**Assigned task:** The reply should return the data in full, exactly as written.

**Dataset:**
┄┄┄┄┄┄┄┄┄┄
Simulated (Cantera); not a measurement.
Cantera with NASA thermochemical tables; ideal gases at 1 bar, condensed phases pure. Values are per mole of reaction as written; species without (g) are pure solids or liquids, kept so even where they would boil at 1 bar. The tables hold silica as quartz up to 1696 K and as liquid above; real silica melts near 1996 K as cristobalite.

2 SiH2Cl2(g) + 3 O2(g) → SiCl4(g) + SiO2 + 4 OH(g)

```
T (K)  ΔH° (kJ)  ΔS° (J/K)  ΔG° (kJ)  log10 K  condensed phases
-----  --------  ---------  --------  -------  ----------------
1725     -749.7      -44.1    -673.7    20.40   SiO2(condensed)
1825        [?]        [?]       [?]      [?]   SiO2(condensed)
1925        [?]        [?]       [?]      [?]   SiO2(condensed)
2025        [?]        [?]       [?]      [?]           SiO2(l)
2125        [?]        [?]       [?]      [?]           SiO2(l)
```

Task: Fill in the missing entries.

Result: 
┄┄┄┄┄┄┄┄┄┄

**Response area:**
Simulated (Cantera); not a measurement.
Cantera with NASA thermochemical tables; ideal gases at 1 bar, condensed phases pure. Values are per mole of reaction as written; species without (g) are pure solids or liquids, kept so even where they would boil at 1 bar. The tables hold silica as quartz up to 1696 K and as liquid above; real silica melts near 1996 K as cristobalite.

2 SiH2Cl2(g) + 3 O2(g) → SiCl4(g) + SiO2 + 4 OH(g)

```
T (K)  ΔH° (kJ)  ΔS° (J/K)  ΔG° (kJ)  log10 K  condensed phases
-----  --------  ---------  --------  -------  ----------------
1725     -749.7      -44.1    -673.7    20.40   SiO2(condensed)
1825        [?]        [?]       [?]      [?]   SiO2(condensed)
1925        [?]        [?]       [?]      [?]   SiO2(condensed)
2025        [?]        [?]       [?]      [?]           SiO2(l)
2125        [?]        [?]       [?]      [?]           SiO2(l)
```

Task: Fill in the missing entries.

Result: 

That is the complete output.